Retype the data that follows, keeping every character the same.

### EXTRACTED MATERIAL
════════

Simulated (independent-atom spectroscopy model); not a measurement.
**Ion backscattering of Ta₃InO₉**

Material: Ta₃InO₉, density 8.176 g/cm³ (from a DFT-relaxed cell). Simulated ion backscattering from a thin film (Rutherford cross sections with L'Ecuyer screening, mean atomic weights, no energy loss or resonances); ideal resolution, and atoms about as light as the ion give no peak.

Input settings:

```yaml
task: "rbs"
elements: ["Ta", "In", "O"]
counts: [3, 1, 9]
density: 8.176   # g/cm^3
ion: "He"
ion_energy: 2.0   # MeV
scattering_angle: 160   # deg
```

════════

### RESULT
Simulated (independent-atom spectroscopy model); not a measurement.
**Ion backscattering of Ta₃InO₉**

Material: Ta₃InO₉, density 8.176 g/cm³ (from a DFT-relaxed cell). Simulated ion backscattering from a thin film (Rutherford cross sections with L'Ecuyer screening, mean atomic weights, no energy loss or resonances); ideal resolution, and atoms about as light as the ion give no peak.

Input settings:

```yaml
task: "rbs"
elements: ["Ta", "In", "O"]
counts: [3, 1, 9]
density: 8.176   # g/cm^3
ion: "He"
ion_energy: 2.0   # MeV
scattering_angle: 160   # deg
```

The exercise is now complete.